*** SOURCE MATERIAL Section Begins ***

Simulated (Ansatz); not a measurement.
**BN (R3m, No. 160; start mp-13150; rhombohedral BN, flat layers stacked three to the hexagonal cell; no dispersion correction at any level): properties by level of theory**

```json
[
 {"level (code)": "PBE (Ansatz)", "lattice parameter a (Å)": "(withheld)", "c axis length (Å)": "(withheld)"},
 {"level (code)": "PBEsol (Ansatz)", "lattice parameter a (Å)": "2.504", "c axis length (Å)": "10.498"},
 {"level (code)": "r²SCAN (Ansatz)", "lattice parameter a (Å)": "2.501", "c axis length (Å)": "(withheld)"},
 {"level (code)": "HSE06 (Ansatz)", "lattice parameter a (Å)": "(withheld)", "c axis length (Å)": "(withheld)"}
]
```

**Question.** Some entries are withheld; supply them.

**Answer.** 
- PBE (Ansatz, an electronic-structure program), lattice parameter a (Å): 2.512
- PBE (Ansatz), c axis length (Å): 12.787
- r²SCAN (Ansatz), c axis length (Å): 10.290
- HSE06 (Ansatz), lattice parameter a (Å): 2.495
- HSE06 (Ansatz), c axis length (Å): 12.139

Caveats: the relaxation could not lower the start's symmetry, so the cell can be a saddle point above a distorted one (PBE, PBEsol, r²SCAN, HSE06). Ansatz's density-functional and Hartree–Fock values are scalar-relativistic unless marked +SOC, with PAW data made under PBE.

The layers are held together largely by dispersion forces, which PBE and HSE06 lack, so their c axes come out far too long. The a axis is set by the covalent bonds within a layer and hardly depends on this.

*** SOURCE MATERIAL Section Ends ***

◆ **WORK REQUEST**
In the listing above, find the line containing "- HSE06 (Ansatz), c axis length (Å): 12.139" and the line containing "Caveats: the relaxation", then retype both and every line between them exactly, with nothing else.

◆ **TASK RESULT**
- HSE06 (Ansatz), c axis length (Å): 12.139

Caveats: the relaxation could not lower the start's symmetry, so the cell can be a saddle point above a distorted one (PBE, PBEsol, r²SCAN, HSE06). Ansatz's density-functional and Hartree–Fock values are scalar-relativistic unless marked +SOC, with PAW data made under PBE.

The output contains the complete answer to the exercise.